■ **WORK TASK**:
Print word for word the first line of the records below and every following line through the one containing "-9.46 | -10.54 |"; print nothing else.

■ **EXTRACTED DATA**:
───

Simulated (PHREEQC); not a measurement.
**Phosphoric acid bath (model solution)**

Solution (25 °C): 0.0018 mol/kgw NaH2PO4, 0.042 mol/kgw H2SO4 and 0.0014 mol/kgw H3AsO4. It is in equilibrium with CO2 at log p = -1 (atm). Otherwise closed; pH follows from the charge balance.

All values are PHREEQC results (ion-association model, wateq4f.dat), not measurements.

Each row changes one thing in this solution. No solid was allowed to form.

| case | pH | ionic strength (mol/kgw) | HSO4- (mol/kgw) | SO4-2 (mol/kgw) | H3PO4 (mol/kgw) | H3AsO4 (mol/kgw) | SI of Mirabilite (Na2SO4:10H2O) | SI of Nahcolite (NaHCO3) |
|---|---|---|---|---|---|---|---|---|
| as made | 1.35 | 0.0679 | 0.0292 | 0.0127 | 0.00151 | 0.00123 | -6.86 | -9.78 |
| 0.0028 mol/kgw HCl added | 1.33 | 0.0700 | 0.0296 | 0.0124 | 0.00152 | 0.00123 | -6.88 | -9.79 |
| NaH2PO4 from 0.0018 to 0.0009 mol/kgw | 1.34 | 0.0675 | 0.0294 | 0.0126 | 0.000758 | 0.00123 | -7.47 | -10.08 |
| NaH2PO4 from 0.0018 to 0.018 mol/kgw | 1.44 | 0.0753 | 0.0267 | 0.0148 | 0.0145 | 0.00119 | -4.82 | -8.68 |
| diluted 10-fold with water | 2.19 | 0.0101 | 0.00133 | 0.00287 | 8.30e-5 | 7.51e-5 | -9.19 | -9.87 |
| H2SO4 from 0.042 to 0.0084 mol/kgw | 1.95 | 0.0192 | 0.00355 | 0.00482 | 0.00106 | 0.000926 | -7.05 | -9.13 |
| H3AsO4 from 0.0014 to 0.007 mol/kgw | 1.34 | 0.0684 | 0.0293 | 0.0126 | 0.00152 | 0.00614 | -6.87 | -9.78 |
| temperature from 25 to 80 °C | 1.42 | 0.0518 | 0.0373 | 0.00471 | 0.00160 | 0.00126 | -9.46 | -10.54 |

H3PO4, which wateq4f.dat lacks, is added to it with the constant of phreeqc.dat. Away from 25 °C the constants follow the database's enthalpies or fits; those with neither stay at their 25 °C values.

───

■ **RESULT**:
Simulated (PHREEQC); not a measurement.
**Phosphoric acid bath (model solution)**

Solution (25 °C): 0.0018 mol/kgw NaH2PO4, 0.042 mol/kgw H2SO4 and 0.0014 mol/kgw H3AsO4. It is in equilibrium with CO2 at log p = -1 (atm). Otherwise closed; pH follows from the charge balance.

All values are PHREEQC results (ion-association model, wateq4f.dat), not measurements.

Each row changes one thing in this solution. No solid was allowed to form.

| case | pH | ionic strength (mol/kgw) | HSO4- (mol/kgw) | SO4-2 (mol/kgw) | H3PO4 (mol/kgw) | H3AsO4 (mol/kgw) | SI of Mirabilite (Na2SO4:10H2O) | SI of Nahcolite (NaHCO3) |
|---|---|---|---|---|---|---|---|---|
| as made | 1.35 | 0.0679 | 0.0292 | 0.0127 | 0.00151 | 0.00123 | -6.86 | -9.78 |
| 0.0028 mol/kgw HCl added | 1.33 | 0.0700 | 0.0296 | 0.0124 | 0.00152 | 0.00123 | -6.88 | -9.79 |
| NaH2PO4 from 0.0018 to 0.0009 mol/kgw | 1.34 | 0.0675 | 0.0294 | 0.0126 | 0.000758 | 0.00123 | -7.47 | -10.08 |
| NaH2PO4 from 0.0018 to 0.018 mol/kgw | 1.44 | 0.0753 | 0.0267 | 0.0148 | 0.0145 | 0.00119 | -4.82 | -8.68 |
| diluted 10-fold with water | 2.19 | 0.0101 | 0.00133 | 0.00287 | 8.30e-5 | 7.51e-5 | -9.19 | -9.87 |
| H2SO4 from 0.042 to 0.0084 mol/kgw | 1.95 | 0.0192 | 0.00355 | 0.00482 | 0.00106 | 0.000926 | -7.05 | -9.13 |
| H3AsO4 from 0.0014 to 0.007 mol/kgw | 1.34 | 0.0684 | 0.0293 | 0.0126 | 0.00152 | 0.00614 | -6.87 | -9.78 |
| temperature from 25 to 80 °C | 1.42 | 0.0518 | 0.0373 | 0.00471 | 0.00160 | 0.00126 | -9.46 | -10.54 |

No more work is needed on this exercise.